ASSIGNMENT: Reproduce precisely the lines of the listing below, starting with the line that contains "Potentials or basis: VASP" and stopping after the line that contains "zero (band 5"; include nothing else.

DATA TO EXAMINE:
****
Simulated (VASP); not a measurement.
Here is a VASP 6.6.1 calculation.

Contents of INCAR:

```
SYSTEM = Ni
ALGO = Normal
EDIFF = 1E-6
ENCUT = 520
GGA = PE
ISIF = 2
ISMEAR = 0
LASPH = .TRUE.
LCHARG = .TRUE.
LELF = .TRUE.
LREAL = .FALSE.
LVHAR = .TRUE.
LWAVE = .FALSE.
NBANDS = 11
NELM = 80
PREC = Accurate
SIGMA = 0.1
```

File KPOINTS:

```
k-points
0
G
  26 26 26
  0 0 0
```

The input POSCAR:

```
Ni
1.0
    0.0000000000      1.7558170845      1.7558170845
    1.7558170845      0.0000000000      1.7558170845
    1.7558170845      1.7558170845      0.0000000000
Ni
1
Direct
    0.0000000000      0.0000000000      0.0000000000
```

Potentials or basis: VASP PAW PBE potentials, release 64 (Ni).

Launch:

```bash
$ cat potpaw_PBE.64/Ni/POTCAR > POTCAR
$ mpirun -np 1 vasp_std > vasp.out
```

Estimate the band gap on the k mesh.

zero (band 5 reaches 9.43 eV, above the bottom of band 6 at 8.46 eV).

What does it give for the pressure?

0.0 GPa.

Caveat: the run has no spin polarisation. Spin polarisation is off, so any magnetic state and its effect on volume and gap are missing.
****

TASK ANSWER:
Potentials or basis: VASP PAW PBE potentials, release 64 (Ni).

Launch:

```bash
$ cat potpaw_PBE.64/Ni/POTCAR > POTCAR
$ mpirun -np 1 vasp_std > vasp.out
```

Estimate the band gap on the k mesh.

zero (band 5 reaches 9.43 eV, above the bottom of band 6 at 8.46 eV).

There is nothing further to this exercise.